Return only the lines from the top of the material through the line marked by "Detailed kinetics in", unaltered.

####################

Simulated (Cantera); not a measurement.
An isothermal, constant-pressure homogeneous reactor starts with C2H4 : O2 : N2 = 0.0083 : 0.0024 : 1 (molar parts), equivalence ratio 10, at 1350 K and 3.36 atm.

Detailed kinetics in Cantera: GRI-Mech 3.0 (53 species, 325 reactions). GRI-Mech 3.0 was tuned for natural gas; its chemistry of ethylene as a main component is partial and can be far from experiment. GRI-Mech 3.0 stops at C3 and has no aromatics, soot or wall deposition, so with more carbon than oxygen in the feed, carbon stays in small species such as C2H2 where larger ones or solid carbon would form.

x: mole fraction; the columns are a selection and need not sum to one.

####################

*WRITTEN SOLUTION*:
Simulated (Cantera); not a measurement.
An isothermal, constant-pressure homogeneous reactor starts with C2H4 : O2 : N2 = 0.0083 : 0.0024 : 1 (molar parts), equivalence ratio 10, at 1350 K and 3.36 atm.

Detailed kinetics in Cantera: GRI-Mech 3.0 (53 species, 325 reactions). GRI-Mech 3.0 was tuned for natural gas; its chemistry of ethylene as a main component is partial and can be far from experiment. GRI-Mech 3.0 stops at C3 and has no aromatics, soot or wall deposition, so with more carbon than oxygen in the feed, carbon stays in small species such as C2H2 where larger ones or solid carbon would form.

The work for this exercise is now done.